• _TASK ITEM_: Could you please retype all of the entries exactly as they appear?

• _RECORDED DATA_:

※

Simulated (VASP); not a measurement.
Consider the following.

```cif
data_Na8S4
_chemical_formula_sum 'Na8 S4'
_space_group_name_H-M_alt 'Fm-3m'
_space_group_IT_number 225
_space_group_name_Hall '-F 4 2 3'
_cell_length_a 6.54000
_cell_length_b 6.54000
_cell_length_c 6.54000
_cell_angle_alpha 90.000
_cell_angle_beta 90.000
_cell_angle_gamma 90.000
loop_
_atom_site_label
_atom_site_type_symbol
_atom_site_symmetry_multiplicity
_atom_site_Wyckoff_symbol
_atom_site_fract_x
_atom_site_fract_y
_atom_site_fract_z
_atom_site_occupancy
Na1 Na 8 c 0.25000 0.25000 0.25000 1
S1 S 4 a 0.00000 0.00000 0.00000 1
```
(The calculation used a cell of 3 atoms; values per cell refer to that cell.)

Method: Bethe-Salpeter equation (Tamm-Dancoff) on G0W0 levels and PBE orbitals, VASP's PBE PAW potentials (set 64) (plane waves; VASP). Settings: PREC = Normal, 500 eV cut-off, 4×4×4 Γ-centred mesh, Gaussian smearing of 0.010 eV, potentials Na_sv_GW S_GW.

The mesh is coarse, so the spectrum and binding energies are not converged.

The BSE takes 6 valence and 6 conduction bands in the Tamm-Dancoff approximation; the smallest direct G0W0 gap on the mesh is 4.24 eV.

※

• _EXPECTED ANSWER_:
Simulated (VASP); not a measurement.
Consider the following.

```cif
data_Na8S4
_chemical_formula_sum 'Na8 S4'
_space_group_name_H-M_alt 'Fm-3m'
_space_group_IT_number 225
_space_group_name_Hall '-F 4 2 3'
_cell_length_a 6.54000
_cell_length_b 6.54000
_cell_length_c 6.54000
_cell_angle_alpha 90.000
_cell_angle_beta 90.000
_cell_angle_gamma 90.000
loop_
_atom_site_label
_atom_site_type_symbol
_atom_site_symmetry_multiplicity
_atom_site_Wyckoff_symbol
_atom_site_fract_x
_atom_site_fract_y
_atom_site_fract_z
_atom_site_occupancy
Na1 Na 8 c 0.25000 0.25000 0.25000 1
S1 S 4 a 0.00000 0.00000 0.00000 1
```
(The calculation used a cell of 3 atoms; values per cell refer to that cell.)

Method: Bethe-Salpeter equation (Tamm-Dancoff) on G0W0 levels and PBE orbitals, VASP's PBE PAW potentials (set 64) (plane waves; VASP). Settings: PREC = Normal, 500 eV cut-off, 4×4×4 Γ-centred mesh, Gaussian smearing of 0.010 eV, potentials Na_sv_GW S_GW.

The mesh is coarse, so the spectrum and binding energies are not converged.

The BSE takes 6 valence and 6 conduction bands in the Tamm-Dancoff approximation; the smallest direct G0W0 gap on the mesh is 4.24 eV.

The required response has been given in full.